#### SUPPLIED INFORMATION
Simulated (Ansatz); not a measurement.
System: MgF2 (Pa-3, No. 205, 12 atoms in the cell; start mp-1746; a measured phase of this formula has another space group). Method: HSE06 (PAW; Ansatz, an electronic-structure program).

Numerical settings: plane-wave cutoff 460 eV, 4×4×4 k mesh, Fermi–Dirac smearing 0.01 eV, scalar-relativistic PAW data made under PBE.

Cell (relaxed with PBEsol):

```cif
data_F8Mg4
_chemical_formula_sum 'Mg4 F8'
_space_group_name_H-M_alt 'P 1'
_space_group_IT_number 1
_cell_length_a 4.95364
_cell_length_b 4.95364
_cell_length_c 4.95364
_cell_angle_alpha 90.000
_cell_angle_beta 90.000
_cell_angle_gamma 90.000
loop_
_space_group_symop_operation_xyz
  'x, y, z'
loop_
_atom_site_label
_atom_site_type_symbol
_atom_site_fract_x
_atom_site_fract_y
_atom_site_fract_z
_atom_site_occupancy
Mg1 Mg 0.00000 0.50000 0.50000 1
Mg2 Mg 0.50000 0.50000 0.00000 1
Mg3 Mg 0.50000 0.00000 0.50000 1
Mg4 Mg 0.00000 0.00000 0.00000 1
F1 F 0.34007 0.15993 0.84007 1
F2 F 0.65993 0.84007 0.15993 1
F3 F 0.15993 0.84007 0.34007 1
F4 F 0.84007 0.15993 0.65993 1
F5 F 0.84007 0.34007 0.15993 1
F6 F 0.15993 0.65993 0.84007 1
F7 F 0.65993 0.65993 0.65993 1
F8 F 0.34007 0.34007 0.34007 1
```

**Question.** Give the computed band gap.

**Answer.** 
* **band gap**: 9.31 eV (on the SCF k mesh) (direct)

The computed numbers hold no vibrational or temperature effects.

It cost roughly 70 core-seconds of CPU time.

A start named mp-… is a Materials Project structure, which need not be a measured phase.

#### WORK REQUEST
Using the records above, restate word for word the lines from the one with "The computed numbers" through the one with "It cost roughly 70 core-seconds of CPU time.", both included.

#### TASK OUTPUT
The computed numbers hold no vibrational or temperature effects.

It cost roughly 70 core-seconds of CPU time.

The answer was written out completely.